= = = = = = =
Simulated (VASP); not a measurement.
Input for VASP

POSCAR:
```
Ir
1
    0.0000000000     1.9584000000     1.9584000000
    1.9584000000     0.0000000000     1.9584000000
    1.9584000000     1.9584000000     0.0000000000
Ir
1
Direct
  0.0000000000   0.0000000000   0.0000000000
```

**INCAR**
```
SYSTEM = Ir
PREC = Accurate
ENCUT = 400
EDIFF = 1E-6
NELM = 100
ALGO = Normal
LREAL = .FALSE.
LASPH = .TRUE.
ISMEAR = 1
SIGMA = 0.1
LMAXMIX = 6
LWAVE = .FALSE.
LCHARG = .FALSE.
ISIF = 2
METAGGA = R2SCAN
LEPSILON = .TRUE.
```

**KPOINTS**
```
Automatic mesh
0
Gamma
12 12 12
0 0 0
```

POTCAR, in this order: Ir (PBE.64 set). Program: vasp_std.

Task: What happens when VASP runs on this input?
= = = = = = =

Work instruction:
Go through the data above and copy all of it exactly.

Exercise answer:
Simulated (VASP); not a measurement.
Input for VASP

POSCAR:
```
Ir
1
    0.0000000000     1.9584000000     1.9584000000
    1.9584000000     0.0000000000     1.9584000000
    1.9584000000     1.9584000000     0.0000000000
Ir
1
Direct
  0.0000000000   0.0000000000   0.0000000000
```

**INCAR**
```
SYSTEM = Ir
PREC = Accurate
ENCUT = 400
EDIFF = 1E-6
NELM = 100
ALGO = Normal
LREAL = .FALSE.
LASPH = .TRUE.
ISMEAR = 1
SIGMA = 0.1
LMAXMIX = 6
LWAVE = .FALSE.
LCHARG = .FALSE.
ISIF = 2
METAGGA = R2SCAN
LEPSILON = .TRUE.
```

**KPOINTS**
```
Automatic mesh
0
Gamma
12 12 12
0 0 0
```

POTCAR, in this order: Ir (PBE.64 set). Program: vasp_std.

Task: What happens when VASP runs on this input?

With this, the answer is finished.